****
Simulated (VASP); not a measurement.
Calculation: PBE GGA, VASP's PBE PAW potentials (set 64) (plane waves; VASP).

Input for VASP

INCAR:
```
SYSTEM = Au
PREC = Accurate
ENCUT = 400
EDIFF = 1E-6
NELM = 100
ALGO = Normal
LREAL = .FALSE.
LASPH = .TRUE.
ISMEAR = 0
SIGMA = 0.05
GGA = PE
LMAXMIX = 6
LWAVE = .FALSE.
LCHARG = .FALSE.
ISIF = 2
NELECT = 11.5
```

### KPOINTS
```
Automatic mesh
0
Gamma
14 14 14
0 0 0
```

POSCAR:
****

- Action item
Restate the entries above, keeping every word intact.

- Reply
Simulated (VASP); not a measurement.
Calculation: PBE GGA, VASP's PBE PAW potentials (set 64) (plane waves; VASP).

Input for VASP

INCAR:
```
SYSTEM = Au
PREC = Accurate
ENCUT = 400
EDIFF = 1E-6
NELM = 100
ALGO = Normal
LREAL = .FALSE.
LASPH = .TRUE.
ISMEAR = 0
SIGMA = 0.05
GGA = PE
LMAXMIX = 6
LWAVE = .FALSE.
LCHARG = .FALSE.
ISIF = 2
NELECT = 11.5
```

### KPOINTS
```
Automatic mesh
0
Gamma
14 14 14
0 0 0
```

POSCAR:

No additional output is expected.